→ **DATA SHOWN**
────────────────────
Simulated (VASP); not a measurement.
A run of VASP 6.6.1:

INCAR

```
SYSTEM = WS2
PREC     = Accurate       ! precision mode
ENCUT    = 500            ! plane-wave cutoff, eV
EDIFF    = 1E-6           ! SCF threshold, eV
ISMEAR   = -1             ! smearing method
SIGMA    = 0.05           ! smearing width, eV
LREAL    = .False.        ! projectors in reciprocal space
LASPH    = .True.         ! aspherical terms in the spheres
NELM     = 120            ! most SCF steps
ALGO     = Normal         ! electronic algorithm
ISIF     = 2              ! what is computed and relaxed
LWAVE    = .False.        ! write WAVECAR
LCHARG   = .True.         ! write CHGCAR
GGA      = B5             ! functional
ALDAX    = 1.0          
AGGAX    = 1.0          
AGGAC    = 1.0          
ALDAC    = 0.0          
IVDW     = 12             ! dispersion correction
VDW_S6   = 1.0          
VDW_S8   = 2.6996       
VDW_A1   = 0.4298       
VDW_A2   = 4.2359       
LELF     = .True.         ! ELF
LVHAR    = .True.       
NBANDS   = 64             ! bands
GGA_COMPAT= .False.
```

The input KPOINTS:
────────────────────

→ **BRIEF**
Reproduce all the entries verbatim, leaving nothing out.

→ **RESULT**
Simulated (VASP); not a measurement.
A run of VASP 6.6.1:

INCAR

```
SYSTEM = WS2
PREC     = Accurate       ! precision mode
ENCUT    = 500            ! plane-wave cutoff, eV
EDIFF    = 1E-6           ! SCF threshold, eV
ISMEAR   = -1             ! smearing method
SIGMA    = 0.05           ! smearing width, eV
LREAL    = .False.        ! projectors in reciprocal space
LASPH    = .True.         ! aspherical terms in the spheres
NELM     = 120            ! most SCF steps
ALGO     = Normal         ! electronic algorithm
ISIF     = 2              ! what is computed and relaxed
LWAVE    = .False.        ! write WAVECAR
LCHARG   = .True.         ! write CHGCAR
GGA      = B5             ! functional
ALDAX    = 1.0          
AGGAX    = 1.0          
AGGAC    = 1.0          
ALDAC    = 0.0          
IVDW     = 12             ! dispersion correction
VDW_S6   = 1.0          
VDW_S8   = 2.6996       
VDW_A1   = 0.4298       
VDW_A2   = 4.2359       
LELF     = .True.         ! ELF
LVHAR    = .True.       
NBANDS   = 64             ! bands
GGA_COMPAT= .False.
```

The input KPOINTS:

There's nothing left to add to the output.